◆ Data section
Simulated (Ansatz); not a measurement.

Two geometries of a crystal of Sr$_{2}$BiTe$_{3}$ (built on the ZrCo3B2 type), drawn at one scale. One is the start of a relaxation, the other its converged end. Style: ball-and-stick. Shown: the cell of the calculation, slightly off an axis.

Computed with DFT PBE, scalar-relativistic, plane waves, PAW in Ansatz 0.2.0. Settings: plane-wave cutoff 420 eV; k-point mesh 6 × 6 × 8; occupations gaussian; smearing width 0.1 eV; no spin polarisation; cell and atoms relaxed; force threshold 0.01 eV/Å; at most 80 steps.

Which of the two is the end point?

◆ Brief
Every entry must appear again in the answer, exactly as written.

◆ Exercise result
Simulated (Ansatz); not a measurement.

Two geometries of a crystal of Sr$_{2}$BiTe$_{3}$ (built on the ZrCo3B2 type), drawn at one scale. One is the start of a relaxation, the other its converged end. Style: ball-and-stick. Shown: the cell of the calculation, slightly off an axis.

Computed with DFT PBE, scalar-relativistic, plane waves, PAW in Ansatz 0.2.0. Settings: plane-wave cutoff 420 eV; k-point mesh 6 × 6 × 8; occupations gaussian; smearing width 0.1 eV; no spin polarisation; cell and atoms relaxed; force threshold 0.01 eV/Å; at most 80 steps.

Which of the two is the end point?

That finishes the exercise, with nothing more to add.